[Opening Records provided section]
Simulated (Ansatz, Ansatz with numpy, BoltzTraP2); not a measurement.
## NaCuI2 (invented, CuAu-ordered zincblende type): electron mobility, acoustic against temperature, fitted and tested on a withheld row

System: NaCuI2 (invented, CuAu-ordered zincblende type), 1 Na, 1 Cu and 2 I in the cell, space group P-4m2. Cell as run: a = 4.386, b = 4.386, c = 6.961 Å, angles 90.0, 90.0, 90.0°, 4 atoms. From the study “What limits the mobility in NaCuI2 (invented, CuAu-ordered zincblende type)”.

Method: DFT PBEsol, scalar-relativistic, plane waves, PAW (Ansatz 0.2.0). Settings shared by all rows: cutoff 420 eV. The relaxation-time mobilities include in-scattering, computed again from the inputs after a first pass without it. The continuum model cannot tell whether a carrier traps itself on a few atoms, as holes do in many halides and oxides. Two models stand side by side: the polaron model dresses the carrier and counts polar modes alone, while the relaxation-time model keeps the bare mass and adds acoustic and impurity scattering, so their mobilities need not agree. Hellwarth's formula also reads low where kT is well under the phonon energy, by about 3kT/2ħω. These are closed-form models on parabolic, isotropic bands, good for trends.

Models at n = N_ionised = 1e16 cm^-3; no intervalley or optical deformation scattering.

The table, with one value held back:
[Closing Records provided section]

▶ **Assigned task**:
Word for word, write out all of the entries.

▶ **Answer box**:
Simulated (Ansatz, Ansatz with numpy, BoltzTraP2); not a measurement.
## NaCuI2 (invented, CuAu-ordered zincblende type): electron mobility, acoustic against temperature, fitted and tested on a withheld row

System: NaCuI2 (invented, CuAu-ordered zincblende type), 1 Na, 1 Cu and 2 I in the cell, space group P-4m2. Cell as run: a = 4.386, b = 4.386, c = 6.961 Å, angles 90.0, 90.0, 90.0°, 4 atoms. From the study “What limits the mobility in NaCuI2 (invented, CuAu-ordered zincblende type)”.

Method: DFT PBEsol, scalar-relativistic, plane waves, PAW (Ansatz 0.2.0). Settings shared by all rows: cutoff 420 eV. The relaxation-time mobilities include in-scattering, computed again from the inputs after a first pass without it. The continuum model cannot tell whether a carrier traps itself on a few atoms, as holes do in many halides and oxides. Two models stand side by side: the polaron model dresses the carrier and counts polar modes alone, while the relaxation-time model keeps the bare mass and adds acoustic and impurity scattering, so their mobilities need not agree. Hellwarth's formula also reads low where kT is well under the phonon energy, by about 3kT/2ħω. These are closed-form models on parabolic, isotropic bands, good for trends.

Models at n = N_ionised = 1e16 cm^-3; no intervalley or optical deformation scattering.

The table, with one value held back:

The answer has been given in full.